> _REQUIREMENT_:
Starting at the first line of the data below, repeat each line word for word up to and including the line with "- Energy extrapolated".

──────── RECORDED INFORMATION ────────
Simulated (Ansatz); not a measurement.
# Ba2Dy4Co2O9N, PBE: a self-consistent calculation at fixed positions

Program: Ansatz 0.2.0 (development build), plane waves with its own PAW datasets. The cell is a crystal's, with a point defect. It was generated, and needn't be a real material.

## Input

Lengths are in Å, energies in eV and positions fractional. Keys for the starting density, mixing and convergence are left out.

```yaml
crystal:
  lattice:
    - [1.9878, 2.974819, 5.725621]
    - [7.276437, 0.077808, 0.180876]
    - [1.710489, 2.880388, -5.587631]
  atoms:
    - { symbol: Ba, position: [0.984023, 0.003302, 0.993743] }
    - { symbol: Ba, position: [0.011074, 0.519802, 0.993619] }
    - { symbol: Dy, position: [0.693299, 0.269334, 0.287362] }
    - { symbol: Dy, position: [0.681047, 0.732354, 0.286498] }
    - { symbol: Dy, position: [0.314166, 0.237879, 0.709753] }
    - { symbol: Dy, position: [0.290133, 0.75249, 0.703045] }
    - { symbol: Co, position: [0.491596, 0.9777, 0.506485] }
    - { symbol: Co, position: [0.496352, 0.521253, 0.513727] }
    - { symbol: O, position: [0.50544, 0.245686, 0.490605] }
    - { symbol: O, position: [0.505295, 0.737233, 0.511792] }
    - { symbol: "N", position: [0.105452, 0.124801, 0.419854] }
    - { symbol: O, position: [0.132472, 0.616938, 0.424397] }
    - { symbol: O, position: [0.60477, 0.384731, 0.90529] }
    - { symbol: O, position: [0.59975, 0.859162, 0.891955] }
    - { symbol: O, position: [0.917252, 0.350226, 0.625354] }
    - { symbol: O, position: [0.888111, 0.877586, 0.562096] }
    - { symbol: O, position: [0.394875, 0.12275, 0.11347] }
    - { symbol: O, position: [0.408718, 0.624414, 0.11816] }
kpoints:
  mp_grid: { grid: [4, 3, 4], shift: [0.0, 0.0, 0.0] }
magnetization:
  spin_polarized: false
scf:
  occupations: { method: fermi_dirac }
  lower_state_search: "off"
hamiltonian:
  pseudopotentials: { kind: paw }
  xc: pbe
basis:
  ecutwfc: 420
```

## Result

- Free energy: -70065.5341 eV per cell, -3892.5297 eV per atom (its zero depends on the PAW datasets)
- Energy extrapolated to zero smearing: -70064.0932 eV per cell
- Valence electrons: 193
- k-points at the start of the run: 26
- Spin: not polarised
────────

> _RESULT_:
Simulated (Ansatz); not a measurement.
# Ba2Dy4Co2O9N, PBE: a self-consistent calculation at fixed positions

Program: Ansatz 0.2.0 (development build), plane waves with its own PAW datasets. The cell is a crystal's, with a point defect. It was generated, and needn't be a real material.

## Input

Lengths are in Å, energies in eV and positions fractional. Keys for the starting density, mixing and convergence are left out.

```yaml
crystal:
  lattice:
    - [1.9878, 2.974819, 5.725621]
    - [7.276437, 0.077808, 0.180876]
    - [1.710489, 2.880388, -5.587631]
  atoms:
    - { symbol: Ba, position: [0.984023, 0.003302, 0.993743] }
    - { symbol: Ba, position: [0.011074, 0.519802, 0.993619] }
    - { symbol: Dy, position: [0.693299, 0.269334, 0.287362] }
    - { symbol: Dy, position: [0.681047, 0.732354, 0.286498] }
    - { symbol: Dy, position: [0.314166, 0.237879, 0.709753] }
    - { symbol: Dy, position: [0.290133, 0.75249, 0.703045] }
    - { symbol: Co, position: [0.491596, 0.9777, 0.506485] }
    - { symbol: Co, position: [0.496352, 0.521253, 0.513727] }
    - { symbol: O, position: [0.50544, 0.245686, 0.490605] }
    - { symbol: O, position: [0.505295, 0.737233, 0.511792] }
    - { symbol: "N", position: [0.105452, 0.124801, 0.419854] }
    - { symbol: O, position: [0.132472, 0.616938, 0.424397] }
    - { symbol: O, position: [0.60477, 0.384731, 0.90529] }
    - { symbol: O, position: [0.59975, 0.859162, 0.891955] }
    - { symbol: O, position: [0.917252, 0.350226, 0.625354] }
    - { symbol: O, position: [0.888111, 0.877586, 0.562096] }
    - { symbol: O, position: [0.394875, 0.12275, 0.11347] }
    - { symbol: O, position: [0.408718, 0.624414, 0.11816] }
kpoints:
  mp_grid: { grid: [4, 3, 4], shift: [0.0, 0.0, 0.0] }
magnetization:
  spin_polarized: false
scf:
  occupations: { method: fermi_dirac }
  lower_state_search: "off"
hamiltonian:
  pseudopotentials: { kind: paw }
  xc: pbe
basis:
  ecutwfc: 420
```

## Result

- Free energy: -70065.5341 eV per cell, -3892.5297 eV per atom (its zero depends on the PAW datasets)
- Energy extrapolated to zero smearing: -70064.0932 eV per cell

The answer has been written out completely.